#### Data extracts
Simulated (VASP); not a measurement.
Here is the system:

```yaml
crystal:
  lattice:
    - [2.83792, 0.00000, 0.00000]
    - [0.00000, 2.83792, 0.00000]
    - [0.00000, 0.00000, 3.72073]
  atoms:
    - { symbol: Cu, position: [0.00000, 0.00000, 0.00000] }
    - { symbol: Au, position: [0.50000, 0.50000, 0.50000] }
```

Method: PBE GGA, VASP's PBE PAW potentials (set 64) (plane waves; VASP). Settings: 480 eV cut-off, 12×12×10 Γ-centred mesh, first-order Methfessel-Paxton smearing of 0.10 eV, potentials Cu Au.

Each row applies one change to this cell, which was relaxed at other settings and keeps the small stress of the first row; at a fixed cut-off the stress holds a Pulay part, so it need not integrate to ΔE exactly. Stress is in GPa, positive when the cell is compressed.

#### Task item
Write out the records above exactly as given.

#### Exercise answer
Simulated (VASP); not a measurement.
Here is the system:

```yaml
crystal:
  lattice:
    - [2.83792, 0.00000, 0.00000]
    - [0.00000, 2.83792, 0.00000]
    - [0.00000, 0.00000, 3.72073]
  atoms:
    - { symbol: Cu, position: [0.00000, 0.00000, 0.00000] }
    - { symbol: Au, position: [0.50000, 0.50000, 0.50000] }
```

Method: PBE GGA, VASP's PBE PAW potentials (set 64) (plane waves; VASP). Settings: 480 eV cut-off, 12×12×10 Γ-centred mesh, first-order Methfessel-Paxton smearing of 0.10 eV, potentials Cu Au.

Each row applies one change to this cell, which was relaxed at other settings and keeps the small stress of the first row; at a fixed cut-off the stress holds a Pulay part, so it need not integrate to ΔE exactly. Stress is in GPa, positive when the cell is compressed.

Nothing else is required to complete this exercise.